Work order →
Reproduce the first line of the material below and each line after it, exactly, through the line containing "The task, for", and give nothing more.

Data listing →
• • •

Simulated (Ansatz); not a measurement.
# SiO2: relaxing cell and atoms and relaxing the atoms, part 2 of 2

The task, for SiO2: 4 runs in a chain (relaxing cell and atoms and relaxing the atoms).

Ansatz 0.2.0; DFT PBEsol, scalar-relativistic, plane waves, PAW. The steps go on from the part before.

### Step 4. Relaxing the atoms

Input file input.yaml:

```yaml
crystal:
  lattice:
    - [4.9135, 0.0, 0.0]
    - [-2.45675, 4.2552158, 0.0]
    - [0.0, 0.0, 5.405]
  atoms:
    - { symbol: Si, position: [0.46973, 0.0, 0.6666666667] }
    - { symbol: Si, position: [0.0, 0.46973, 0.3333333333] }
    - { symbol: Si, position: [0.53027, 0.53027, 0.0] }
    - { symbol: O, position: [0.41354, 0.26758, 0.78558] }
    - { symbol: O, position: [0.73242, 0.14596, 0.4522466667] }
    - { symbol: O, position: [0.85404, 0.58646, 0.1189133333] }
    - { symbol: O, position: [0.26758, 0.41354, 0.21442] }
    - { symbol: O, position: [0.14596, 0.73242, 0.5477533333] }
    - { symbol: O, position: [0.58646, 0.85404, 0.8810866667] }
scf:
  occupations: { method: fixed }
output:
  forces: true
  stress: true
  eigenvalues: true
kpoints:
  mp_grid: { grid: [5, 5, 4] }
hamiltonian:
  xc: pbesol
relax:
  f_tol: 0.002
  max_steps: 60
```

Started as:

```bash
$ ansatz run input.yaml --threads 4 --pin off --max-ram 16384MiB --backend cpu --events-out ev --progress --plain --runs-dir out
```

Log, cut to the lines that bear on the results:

• • •

Exercise result →
Simulated (Ansatz); not a measurement.
# SiO2: relaxing cell and atoms and relaxing the atoms, part 2 of 2

The task, for SiO2: 4 runs in a chain (relaxing cell and atoms and relaxing the atoms).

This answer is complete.